(Extracted data Opens)

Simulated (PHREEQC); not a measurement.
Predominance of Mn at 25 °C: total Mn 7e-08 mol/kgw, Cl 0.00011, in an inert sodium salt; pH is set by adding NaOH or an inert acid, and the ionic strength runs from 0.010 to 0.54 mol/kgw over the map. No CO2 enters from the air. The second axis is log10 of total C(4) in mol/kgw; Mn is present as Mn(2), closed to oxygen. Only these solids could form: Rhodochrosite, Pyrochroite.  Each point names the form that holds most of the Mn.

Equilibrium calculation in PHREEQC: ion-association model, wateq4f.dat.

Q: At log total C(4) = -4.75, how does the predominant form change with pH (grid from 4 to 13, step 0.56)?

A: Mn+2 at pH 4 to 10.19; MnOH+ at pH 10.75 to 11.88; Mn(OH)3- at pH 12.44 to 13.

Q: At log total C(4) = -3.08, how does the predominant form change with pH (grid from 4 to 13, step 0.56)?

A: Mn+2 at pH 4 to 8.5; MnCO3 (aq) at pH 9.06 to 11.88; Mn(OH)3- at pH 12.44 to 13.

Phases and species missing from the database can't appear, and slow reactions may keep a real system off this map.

(Extracted data Closes)

**Assigned task**
Nothing but the lines above from the one containing "A: Mn+2 at pH 4 to 10.19;" through the one containing "A: Mn+2 at pH 4 to 8.5;" should appear in the answer, each repeated exactly.

**Written response**
A: Mn+2 at pH 4 to 10.19; MnOH+ at pH 10.75 to 11.88; Mn(OH)3- at pH 12.44 to 13.

Q: At log total C(4) = -3.08, how does the predominant form change with pH (grid from 4 to 13, step 0.56)?

A: Mn+2 at pH 4 to 8.5; MnCO3 (aq) at pH 9.06 to 11.88; Mn(OH)3- at pH 12.44 to 13.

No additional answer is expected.